● ● ● ●

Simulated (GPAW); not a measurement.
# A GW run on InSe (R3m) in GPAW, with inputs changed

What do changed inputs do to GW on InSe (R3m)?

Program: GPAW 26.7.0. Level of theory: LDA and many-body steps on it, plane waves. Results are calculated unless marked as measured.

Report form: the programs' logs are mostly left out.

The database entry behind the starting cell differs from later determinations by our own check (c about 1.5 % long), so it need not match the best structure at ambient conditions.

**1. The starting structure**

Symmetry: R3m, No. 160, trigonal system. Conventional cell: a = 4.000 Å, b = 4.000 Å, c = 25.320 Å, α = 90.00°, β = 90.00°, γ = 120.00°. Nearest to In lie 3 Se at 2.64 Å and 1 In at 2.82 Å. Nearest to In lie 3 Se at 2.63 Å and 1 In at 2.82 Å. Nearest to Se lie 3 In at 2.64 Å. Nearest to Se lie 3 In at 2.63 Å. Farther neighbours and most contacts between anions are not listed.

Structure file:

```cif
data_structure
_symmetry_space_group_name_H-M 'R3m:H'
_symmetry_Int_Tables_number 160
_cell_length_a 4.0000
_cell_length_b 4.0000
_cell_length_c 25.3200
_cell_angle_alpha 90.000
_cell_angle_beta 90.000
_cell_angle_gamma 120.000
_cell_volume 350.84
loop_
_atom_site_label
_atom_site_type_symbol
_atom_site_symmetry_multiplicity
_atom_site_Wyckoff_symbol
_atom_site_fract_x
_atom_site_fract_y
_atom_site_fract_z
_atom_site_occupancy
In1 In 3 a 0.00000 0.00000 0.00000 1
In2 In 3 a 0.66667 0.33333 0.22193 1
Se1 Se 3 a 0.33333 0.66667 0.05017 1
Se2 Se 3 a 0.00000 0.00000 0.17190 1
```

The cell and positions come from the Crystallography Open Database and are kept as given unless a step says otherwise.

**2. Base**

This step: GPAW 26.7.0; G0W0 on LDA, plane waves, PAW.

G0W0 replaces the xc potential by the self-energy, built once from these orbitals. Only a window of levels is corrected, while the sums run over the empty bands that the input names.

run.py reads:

● ● ● ●

◆ **Work item**:
Up to and including the line with "The starting structure**", please return the records exactly, beginning from their first line.

◆ **Answer box**:
Simulated (GPAW); not a measurement.
# A GW run on InSe (R3m) in GPAW, with inputs changed

What do changed inputs do to GW on InSe (R3m)?

Program: GPAW 26.7.0. Level of theory: LDA and many-body steps on it, plane waves. Results are calculated unless marked as measured.

Report form: the programs' logs are mostly left out.

The database entry behind the starting cell differs from later determinations by our own check (c about 1.5 % long), so it need not match the best structure at ambient conditions.

**1. The starting structure**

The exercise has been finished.